Dataset:
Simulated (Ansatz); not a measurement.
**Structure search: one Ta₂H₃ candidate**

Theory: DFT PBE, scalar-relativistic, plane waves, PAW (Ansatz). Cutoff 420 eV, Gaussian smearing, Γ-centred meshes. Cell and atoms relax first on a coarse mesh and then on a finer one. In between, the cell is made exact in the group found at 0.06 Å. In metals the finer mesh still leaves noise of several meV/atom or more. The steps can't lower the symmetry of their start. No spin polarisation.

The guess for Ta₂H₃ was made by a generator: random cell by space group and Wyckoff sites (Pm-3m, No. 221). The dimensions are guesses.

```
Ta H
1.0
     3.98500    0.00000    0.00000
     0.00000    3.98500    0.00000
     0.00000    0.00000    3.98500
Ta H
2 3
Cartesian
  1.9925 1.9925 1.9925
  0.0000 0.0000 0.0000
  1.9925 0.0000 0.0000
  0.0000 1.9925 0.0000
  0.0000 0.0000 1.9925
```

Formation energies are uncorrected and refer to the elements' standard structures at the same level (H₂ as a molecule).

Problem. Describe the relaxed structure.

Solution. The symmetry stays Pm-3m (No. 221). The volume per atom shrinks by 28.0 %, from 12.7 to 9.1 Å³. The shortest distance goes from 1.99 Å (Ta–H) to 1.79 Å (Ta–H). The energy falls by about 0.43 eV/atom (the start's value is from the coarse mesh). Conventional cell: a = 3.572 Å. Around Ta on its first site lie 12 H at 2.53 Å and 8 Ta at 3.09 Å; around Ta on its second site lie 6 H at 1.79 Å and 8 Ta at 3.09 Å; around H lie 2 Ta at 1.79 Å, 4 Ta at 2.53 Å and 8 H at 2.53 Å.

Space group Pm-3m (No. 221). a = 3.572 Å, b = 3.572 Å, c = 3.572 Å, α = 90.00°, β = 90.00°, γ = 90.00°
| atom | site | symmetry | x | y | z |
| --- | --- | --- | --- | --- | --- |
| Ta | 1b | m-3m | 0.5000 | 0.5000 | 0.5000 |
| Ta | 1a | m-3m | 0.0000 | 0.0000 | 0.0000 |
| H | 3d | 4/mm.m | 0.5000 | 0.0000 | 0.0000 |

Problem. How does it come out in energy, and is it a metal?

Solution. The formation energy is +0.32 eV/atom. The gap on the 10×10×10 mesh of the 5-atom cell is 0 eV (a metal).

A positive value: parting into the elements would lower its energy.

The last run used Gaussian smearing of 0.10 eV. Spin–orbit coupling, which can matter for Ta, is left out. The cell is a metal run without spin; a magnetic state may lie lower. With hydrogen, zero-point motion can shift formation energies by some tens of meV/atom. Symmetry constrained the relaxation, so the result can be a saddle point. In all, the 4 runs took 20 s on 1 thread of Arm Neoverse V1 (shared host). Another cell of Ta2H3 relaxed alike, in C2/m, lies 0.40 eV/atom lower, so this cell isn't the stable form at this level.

Work item: Output should match, line for line, the stretch of the material above from the line holding "symmetry | x | y | z |" through the line holding "A positive value: parting".

Written answer:
| atom | site | symmetry | x | y | z |
| --- | --- | --- | --- | --- | --- |
| Ta | 1b | m-3m | 0.5000 | 0.5000 | 0.5000 |
| Ta | 1a | m-3m | 0.0000 | 0.0000 | 0.0000 |
| H | 3d | 4/mm.m | 0.5000 | 0.0000 | 0.0000 |

Problem. How does it come out in energy, and is it a metal?

Solution. The formation energy is +0.32 eV/atom. The gap on the 10×10×10 mesh of the 5-atom cell is 0 eV (a metal).

A positive value: parting into the elements would lower its energy.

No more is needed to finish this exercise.